Data supplied Start Marker
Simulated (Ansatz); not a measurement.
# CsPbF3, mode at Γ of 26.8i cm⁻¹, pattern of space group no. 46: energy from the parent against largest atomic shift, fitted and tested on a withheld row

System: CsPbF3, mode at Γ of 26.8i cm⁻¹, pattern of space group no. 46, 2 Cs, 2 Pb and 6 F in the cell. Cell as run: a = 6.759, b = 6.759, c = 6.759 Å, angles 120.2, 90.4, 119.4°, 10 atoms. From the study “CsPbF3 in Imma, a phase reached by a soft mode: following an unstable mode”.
Data supplied End Marker

__Work order__: An unaltered copy of the listing above must form the answer.

__Response__:
Simulated (Ansatz); not a measurement.
# CsPbF3, mode at Γ of 26.8i cm⁻¹, pattern of space group no. 46: energy from the parent against largest atomic shift, fitted and tested on a withheld row

System: CsPbF3, mode at Γ of 26.8i cm⁻¹, pattern of space group no. 46, 2 Cs, 2 Pb and 6 F in the cell. Cell as run: a = 6.759, b = 6.759, c = 6.759 Å, angles 120.2, 90.4, 119.4°, 10 atoms. From the study “CsPbF3 in Imma, a phase reached by a soft mode: following an unstable mode”.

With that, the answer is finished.